= Beginning of Section =

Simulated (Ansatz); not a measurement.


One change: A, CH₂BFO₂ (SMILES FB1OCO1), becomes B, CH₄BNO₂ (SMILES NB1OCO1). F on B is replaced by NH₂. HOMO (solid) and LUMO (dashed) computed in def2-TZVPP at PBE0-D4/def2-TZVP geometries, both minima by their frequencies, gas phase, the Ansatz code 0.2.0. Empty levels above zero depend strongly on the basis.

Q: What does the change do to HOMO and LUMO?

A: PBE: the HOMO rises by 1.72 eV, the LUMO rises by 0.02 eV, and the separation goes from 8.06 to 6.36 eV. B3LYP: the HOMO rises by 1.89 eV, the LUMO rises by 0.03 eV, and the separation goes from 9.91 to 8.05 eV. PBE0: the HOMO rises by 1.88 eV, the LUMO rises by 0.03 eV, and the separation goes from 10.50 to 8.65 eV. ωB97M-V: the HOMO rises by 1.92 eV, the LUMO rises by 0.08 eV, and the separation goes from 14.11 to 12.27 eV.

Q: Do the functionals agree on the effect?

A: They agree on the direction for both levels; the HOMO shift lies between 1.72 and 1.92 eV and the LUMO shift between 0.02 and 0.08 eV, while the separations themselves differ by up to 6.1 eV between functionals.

= End of Section =

Please give again the lines above between the line holding "One change: A, CH₂BFO₂" and the line holding "Q: What does the change do to HOMO and LUMO?", inclusive, exactly as they are and with nothing added.

One change: A, CH₂BFO₂ (SMILES FB1OCO1), becomes B, CH₄BNO₂ (SMILES NB1OCO1). F on B is replaced by NH₂. HOMO (solid) and LUMO (dashed) computed in def2-TZVPP at PBE0-D4/def2-TZVP geometries, both minima by their frequencies, gas phase, the Ansatz code 0.2.0. Empty levels above zero depend strongly on the basis.

Q: What does the change do to HOMO and LUMO?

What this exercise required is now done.